Task item:
Copy out, unchanged, every line from the start of the records to the line that contains "Formation energy per", and stop there.

----- Dataset records
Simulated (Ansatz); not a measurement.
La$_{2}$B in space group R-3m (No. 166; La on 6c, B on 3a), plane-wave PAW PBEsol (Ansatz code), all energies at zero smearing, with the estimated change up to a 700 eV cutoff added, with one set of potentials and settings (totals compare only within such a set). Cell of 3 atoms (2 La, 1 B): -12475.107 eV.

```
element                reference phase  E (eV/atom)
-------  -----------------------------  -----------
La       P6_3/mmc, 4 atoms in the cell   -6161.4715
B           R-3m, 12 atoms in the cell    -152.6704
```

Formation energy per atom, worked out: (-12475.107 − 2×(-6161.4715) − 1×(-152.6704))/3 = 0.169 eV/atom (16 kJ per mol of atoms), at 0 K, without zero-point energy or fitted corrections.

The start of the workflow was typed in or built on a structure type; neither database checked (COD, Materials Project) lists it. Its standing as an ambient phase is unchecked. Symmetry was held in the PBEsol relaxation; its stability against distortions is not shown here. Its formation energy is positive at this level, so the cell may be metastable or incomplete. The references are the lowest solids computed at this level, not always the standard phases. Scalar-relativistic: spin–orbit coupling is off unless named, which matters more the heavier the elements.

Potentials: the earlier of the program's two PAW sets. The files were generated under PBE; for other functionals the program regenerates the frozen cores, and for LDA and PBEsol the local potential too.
----------

Task answer:
Simulated (Ansatz); not a measurement.
La$_{2}$B in space group R-3m (No. 166; La on 6c, B on 3a), plane-wave PAW PBEsol (Ansatz code), all energies at zero smearing, with the estimated change up to a 700 eV cutoff added, with one set of potentials and settings (totals compare only within such a set). Cell of 3 atoms (2 La, 1 B): -12475.107 eV.

```
element                reference phase  E (eV/atom)
-------  -----------------------------  -----------
La       P6_3/mmc, 4 atoms in the cell   -6161.4715
B           R-3m, 12 atoms in the cell    -152.6704
```

Formation energy per atom, worked out: (-12475.107 − 2×(-6161.4715) − 1×(-152.6704))/3 = 0.169 eV/atom (16 kJ per mol of atoms), at 0 K, without zero-point energy or fitted corrections.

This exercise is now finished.